_Exercise_
Copy the data. Keep every character as given.

[Start of section]

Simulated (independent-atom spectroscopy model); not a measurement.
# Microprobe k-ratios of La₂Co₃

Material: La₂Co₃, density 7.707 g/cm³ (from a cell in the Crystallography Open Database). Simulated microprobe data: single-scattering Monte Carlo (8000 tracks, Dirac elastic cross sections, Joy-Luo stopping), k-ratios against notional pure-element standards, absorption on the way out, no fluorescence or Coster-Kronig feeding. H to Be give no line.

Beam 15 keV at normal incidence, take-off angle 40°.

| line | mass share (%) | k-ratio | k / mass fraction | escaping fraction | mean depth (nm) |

[End of section]

_Written reply_
Simulated (independent-atom spectroscopy model); not a measurement.
# Microprobe k-ratios of La₂Co₃

Material: La₂Co₃, density 7.707 g/cm³ (from a cell in the Crystallography Open Database). Simulated microprobe data: single-scattering Monte Carlo (8000 tracks, Dirac elastic cross sections, Joy-Luo stopping), k-ratios against notional pure-element standards, absorption on the way out, no fluorescence or Coster-Kronig feeding. H to Be give no line.

Beam 15 keV at normal incidence, take-off angle 40°.

| line | mass share (%) | k-ratio | k / mass fraction | escaping fraction | mean depth (nm) |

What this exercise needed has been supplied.